[Activity] Write out the complete data exactly as written.

*** Excerpted data ***

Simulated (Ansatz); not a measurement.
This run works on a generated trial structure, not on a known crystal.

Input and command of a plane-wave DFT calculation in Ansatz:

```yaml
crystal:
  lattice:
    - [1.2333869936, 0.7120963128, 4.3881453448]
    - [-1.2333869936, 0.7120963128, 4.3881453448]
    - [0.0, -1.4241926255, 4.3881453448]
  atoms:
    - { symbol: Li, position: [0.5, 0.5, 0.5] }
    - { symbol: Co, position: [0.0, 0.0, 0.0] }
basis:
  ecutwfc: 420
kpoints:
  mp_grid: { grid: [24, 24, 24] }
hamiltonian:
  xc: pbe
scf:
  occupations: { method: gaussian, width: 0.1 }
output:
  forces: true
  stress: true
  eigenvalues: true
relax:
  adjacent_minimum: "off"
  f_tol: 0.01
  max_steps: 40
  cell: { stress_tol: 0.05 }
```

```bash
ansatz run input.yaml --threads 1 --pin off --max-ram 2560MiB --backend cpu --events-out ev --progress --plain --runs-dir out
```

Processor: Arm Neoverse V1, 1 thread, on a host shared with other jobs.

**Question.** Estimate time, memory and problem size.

*** End of Excerpted data ***

[Task answer]
Simulated (Ansatz); not a measurement.
This run works on a generated trial structure, not on a known crystal.

Input and command of a plane-wave DFT calculation in Ansatz:

```yaml
crystal:
  lattice:
    - [1.2333869936, 0.7120963128, 4.3881453448]
    - [-1.2333869936, 0.7120963128, 4.3881453448]
    - [0.0, -1.4241926255, 4.3881453448]
  atoms:
    - { symbol: Li, position: [0.5, 0.5, 0.5] }
    - { symbol: Co, position: [0.0, 0.0, 0.0] }
basis:
  ecutwfc: 420
kpoints:
  mp_grid: { grid: [24, 24, 24] }
hamiltonian:
  xc: pbe
scf:
  occupations: { method: gaussian, width: 0.1 }
output:
  forces: true
  stress: true
  eigenvalues: true
relax:
  adjacent_minimum: "off"
  f_tol: 0.01
  max_steps: 40
  cell: { stress_tol: 0.05 }
```

```bash
ansatz run input.yaml --threads 1 --pin off --max-ram 2560MiB --backend cpu --events-out ev --progress --plain --runs-dir out
```

Processor: Arm Neoverse V1, 1 thread, on a host shared with other jobs.

**Question.** Estimate time, memory and problem size.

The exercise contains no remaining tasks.